╭─ Given entries
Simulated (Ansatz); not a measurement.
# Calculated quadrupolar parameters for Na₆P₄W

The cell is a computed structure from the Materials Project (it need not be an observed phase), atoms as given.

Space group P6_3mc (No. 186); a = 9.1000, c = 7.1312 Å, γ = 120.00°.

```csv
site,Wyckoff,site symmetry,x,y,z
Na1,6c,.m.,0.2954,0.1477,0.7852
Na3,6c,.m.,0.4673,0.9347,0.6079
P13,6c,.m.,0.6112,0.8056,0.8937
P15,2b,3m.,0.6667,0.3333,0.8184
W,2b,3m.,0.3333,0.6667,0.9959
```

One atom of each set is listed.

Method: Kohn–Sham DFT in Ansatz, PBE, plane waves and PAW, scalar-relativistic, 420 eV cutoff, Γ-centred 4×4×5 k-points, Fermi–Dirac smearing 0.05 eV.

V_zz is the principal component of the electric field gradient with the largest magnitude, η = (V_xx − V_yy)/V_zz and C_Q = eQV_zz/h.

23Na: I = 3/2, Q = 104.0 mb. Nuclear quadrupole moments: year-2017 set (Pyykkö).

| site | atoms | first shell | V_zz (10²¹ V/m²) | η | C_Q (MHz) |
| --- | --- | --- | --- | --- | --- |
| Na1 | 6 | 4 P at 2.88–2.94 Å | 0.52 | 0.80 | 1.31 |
╰─

# [Requirement]
Copy out each record above exactly, leaving nothing out.

# [Your response]
Simulated (Ansatz); not a measurement.
# Calculated quadrupolar parameters for Na₆P₄W

The cell is a computed structure from the Materials Project (it need not be an observed phase), atoms as given.

Space group P6_3mc (No. 186); a = 9.1000, c = 7.1312 Å, γ = 120.00°.

```csv
site,Wyckoff,site symmetry,x,y,z
Na1,6c,.m.,0.2954,0.1477,0.7852
Na3,6c,.m.,0.4673,0.9347,0.6079
P13,6c,.m.,0.6112,0.8056,0.8937
P15,2b,3m.,0.6667,0.3333,0.8184
W,2b,3m.,0.3333,0.6667,0.9959
```

One atom of each set is listed.

Method: Kohn–Sham DFT in Ansatz, PBE, plane waves and PAW, scalar-relativistic, 420 eV cutoff, Γ-centred 4×4×5 k-points, Fermi–Dirac smearing 0.05 eV.

V_zz is the principal component of the electric field gradient with the largest magnitude, η = (V_xx − V_yy)/V_zz and C_Q = eQV_zz/h.

23Na: I = 3/2, Q = 104.0 mb. Nuclear quadrupole moments: year-2017 set (Pyykkö).

| site | atoms | first shell | V_zz (10²¹ V/m²) | η | C_Q (MHz) |
| --- | --- | --- | --- | --- | --- |
| Na1 | 6 | 4 P at 2.88–2.94 Å | 0.52 | 0.80 | 1.31 |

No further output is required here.